§ Work instruction
Repeat the listing below word for word, stopping after the line that contains "C. single point".

§ Data for analysis
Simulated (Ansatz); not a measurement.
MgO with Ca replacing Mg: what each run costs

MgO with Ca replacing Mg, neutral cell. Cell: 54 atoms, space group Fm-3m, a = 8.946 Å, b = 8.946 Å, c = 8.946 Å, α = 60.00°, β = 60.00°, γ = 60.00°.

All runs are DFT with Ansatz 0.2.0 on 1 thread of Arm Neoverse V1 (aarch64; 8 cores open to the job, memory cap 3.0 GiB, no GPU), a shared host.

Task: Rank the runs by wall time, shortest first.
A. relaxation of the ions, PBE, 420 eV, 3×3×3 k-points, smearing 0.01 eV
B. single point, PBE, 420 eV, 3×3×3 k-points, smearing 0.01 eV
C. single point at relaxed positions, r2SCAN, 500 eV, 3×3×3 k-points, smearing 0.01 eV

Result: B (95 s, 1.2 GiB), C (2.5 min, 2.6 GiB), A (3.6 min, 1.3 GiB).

§ Expected answer
Simulated (Ansatz); not a measurement.
MgO with Ca replacing Mg: what each run costs

MgO with Ca replacing Mg, neutral cell. Cell: 54 atoms, space group Fm-3m, a = 8.946 Å, b = 8.946 Å, c = 8.946 Å, α = 60.00°, β = 60.00°, γ = 60.00°.

All runs are DFT with Ansatz 0.2.0 on 1 thread of Arm Neoverse V1 (aarch64; 8 cores open to the job, memory cap 3.0 GiB, no GPU), a shared host.

Task: Rank the runs by wall time, shortest first.
A. relaxation of the ions, PBE, 420 eV, 3×3×3 k-points, smearing 0.01 eV
B. single point, PBE, 420 eV, 3×3×3 k-points, smearing 0.01 eV
C. single point at relaxed positions, r2SCAN, 500 eV, 3×3×3 k-points, smearing 0.01 eV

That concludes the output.